§ **Source data**
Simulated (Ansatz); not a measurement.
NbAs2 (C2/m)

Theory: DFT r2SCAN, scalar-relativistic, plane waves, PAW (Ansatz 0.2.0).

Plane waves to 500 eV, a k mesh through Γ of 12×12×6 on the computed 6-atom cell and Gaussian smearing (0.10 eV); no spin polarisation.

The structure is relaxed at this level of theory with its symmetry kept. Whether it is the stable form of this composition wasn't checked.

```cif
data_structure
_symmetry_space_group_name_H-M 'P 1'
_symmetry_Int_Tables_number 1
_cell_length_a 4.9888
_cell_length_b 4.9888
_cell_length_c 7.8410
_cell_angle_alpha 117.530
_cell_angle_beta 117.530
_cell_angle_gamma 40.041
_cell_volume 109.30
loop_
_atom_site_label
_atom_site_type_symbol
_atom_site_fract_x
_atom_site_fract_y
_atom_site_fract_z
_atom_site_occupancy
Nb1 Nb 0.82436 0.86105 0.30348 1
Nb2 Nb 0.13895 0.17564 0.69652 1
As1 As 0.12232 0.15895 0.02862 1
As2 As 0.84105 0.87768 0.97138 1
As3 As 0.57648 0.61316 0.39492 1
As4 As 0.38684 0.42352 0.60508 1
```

§ **Exercise**
All of the material above should be repeated word for word.

§ **Written response**
Simulated (Ansatz); not a measurement.
NbAs2 (C2/m)

Theory: DFT r2SCAN, scalar-relativistic, plane waves, PAW (Ansatz 0.2.0).

Plane waves to 500 eV, a k mesh through Γ of 12×12×6 on the computed 6-atom cell and Gaussian smearing (0.10 eV); no spin polarisation.

The structure is relaxed at this level of theory with its symmetry kept. Whether it is the stable form of this composition wasn't checked.

```cif
data_structure
_symmetry_space_group_name_H-M 'P 1'
_symmetry_Int_Tables_number 1
_cell_length_a 4.9888
_cell_length_b 4.9888
_cell_length_c 7.8410
_cell_angle_alpha 117.530
_cell_angle_beta 117.530
_cell_angle_gamma 40.041
_cell_volume 109.30
loop_
_atom_site_label
_atom_site_type_symbol
_atom_site_fract_x
_atom_site_fract_y
_atom_site_fract_z
_atom_site_occupancy
Nb1 Nb 0.82436 0.86105 0.30348 1
Nb2 Nb 0.13895 0.17564 0.69652 1
As1 As 0.12232 0.15895 0.02862 1
As2 As 0.84105 0.87768 0.97138 1
As3 As 0.57648 0.61316 0.39492 1
As4 As 0.38684 0.42352 0.60508 1
```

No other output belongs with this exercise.